* **Record extracts**
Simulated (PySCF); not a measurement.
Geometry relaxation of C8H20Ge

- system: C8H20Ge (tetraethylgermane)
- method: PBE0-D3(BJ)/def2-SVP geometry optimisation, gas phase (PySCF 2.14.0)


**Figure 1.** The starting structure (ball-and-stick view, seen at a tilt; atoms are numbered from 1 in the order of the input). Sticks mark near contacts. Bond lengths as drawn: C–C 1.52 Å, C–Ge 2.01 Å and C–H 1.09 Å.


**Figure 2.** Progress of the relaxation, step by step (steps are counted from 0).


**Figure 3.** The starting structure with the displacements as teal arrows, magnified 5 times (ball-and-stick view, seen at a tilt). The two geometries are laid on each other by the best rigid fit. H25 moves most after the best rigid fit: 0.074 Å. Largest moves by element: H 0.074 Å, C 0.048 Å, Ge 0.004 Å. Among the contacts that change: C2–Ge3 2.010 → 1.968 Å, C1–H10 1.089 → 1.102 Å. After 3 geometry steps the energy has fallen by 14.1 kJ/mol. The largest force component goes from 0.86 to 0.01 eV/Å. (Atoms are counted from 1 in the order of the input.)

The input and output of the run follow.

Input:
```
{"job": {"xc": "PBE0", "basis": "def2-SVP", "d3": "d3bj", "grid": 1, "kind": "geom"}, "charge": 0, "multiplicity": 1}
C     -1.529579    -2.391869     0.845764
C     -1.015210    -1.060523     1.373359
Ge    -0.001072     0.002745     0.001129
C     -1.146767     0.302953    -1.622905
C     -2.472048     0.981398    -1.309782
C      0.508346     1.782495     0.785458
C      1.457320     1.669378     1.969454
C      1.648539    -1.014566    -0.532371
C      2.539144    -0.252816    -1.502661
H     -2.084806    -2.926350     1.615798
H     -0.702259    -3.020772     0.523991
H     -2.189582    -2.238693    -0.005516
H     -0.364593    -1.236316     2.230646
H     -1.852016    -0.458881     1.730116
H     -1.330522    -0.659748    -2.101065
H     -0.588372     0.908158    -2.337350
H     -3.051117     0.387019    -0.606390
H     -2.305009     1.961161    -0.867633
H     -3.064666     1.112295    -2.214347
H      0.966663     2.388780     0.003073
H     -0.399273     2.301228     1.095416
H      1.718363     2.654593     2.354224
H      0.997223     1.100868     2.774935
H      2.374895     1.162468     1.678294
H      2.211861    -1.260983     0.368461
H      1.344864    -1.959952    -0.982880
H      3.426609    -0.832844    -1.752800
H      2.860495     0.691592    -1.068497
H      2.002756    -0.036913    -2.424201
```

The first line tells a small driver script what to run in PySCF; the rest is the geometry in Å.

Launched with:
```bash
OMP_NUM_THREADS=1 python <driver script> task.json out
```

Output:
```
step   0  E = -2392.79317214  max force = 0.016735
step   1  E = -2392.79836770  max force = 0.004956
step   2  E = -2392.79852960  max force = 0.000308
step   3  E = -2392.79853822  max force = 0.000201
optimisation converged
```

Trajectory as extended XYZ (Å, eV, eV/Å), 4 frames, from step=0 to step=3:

* **Required action**
Copy word for word the stretch of entries above from the line that has "C–H 1.09 Å." through the line that has "counted from 0).", both ends included, and nothing outside it.

* **Exercise result**
**Figure 1.** The starting structure (ball-and-stick view, seen at a tilt; atoms are numbered from 1 in the order of the input). Sticks mark near contacts. Bond lengths as drawn: C–C 1.52 Å, C–Ge 2.01 Å and C–H 1.09 Å.


**Figure 2.** Progress of the relaxation, step by step (steps are counted from 0).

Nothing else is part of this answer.